WORK INSTRUCTION
Down to the final line, print each entry exactly.

================================
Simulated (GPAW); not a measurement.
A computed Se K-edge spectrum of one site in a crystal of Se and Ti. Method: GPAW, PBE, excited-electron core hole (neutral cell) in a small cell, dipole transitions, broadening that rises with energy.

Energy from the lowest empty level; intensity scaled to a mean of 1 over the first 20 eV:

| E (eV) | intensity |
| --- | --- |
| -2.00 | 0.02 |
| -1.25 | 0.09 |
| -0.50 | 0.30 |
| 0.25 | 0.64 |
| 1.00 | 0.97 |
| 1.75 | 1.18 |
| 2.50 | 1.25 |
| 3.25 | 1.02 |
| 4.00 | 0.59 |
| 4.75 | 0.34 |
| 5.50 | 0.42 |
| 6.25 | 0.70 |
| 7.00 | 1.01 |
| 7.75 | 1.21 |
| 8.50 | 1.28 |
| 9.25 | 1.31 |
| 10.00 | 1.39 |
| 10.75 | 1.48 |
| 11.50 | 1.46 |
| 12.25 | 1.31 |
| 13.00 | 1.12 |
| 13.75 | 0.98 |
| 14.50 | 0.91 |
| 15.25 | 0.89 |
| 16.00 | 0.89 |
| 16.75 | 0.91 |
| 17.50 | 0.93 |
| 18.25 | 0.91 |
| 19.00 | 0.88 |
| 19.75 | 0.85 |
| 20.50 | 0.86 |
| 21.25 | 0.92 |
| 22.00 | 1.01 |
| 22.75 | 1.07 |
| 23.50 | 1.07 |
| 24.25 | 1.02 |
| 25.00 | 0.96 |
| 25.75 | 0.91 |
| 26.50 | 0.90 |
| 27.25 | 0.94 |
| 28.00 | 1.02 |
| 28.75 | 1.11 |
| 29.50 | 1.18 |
================================

TASK OUTPUT
Simulated (GPAW); not a measurement.
A computed Se K-edge spectrum of one site in a crystal of Se and Ti. Method: GPAW, PBE, excited-electron core hole (neutral cell) in a small cell, dipole transitions, broadening that rises with energy.

Energy from the lowest empty level; intensity scaled to a mean of 1 over the first 20 eV:

| E (eV) | intensity |
| --- | --- |
| -2.00 | 0.02 |
| -1.25 | 0.09 |
| -0.50 | 0.30 |
| 0.25 | 0.64 |
| 1.00 | 0.97 |
| 1.75 | 1.18 |
| 2.50 | 1.25 |
| 3.25 | 1.02 |
| 4.00 | 0.59 |
| 4.75 | 0.34 |
| 5.50 | 0.42 |
| 6.25 | 0.70 |
| 7.00 | 1.01 |
| 7.75 | 1.21 |
| 8.50 | 1.28 |
| 9.25 | 1.31 |
| 10.00 | 1.39 |
| 10.75 | 1.48 |
| 11.50 | 1.46 |
| 12.25 | 1.31 |
| 13.00 | 1.12 |
| 13.75 | 0.98 |
| 14.50 | 0.91 |
| 15.25 | 0.89 |
| 16.00 | 0.89 |
| 16.75 | 0.91 |
| 17.50 | 0.93 |
| 18.25 | 0.91 |
| 19.00 | 0.88 |
| 19.75 | 0.85 |
| 20.50 | 0.86 |
| 21.25 | 0.92 |
| 22.00 | 1.01 |
| 22.75 | 1.07 |
| 23.50 | 1.07 |
| 24.25 | 1.02 |
| 25.00 | 0.96 |
| 25.75 | 0.91 |
| 26.50 | 0.90 |
| 27.25 | 0.94 |
| 28.00 | 1.02 |
| 28.75 | 1.11 |
| 29.50 | 1.18 |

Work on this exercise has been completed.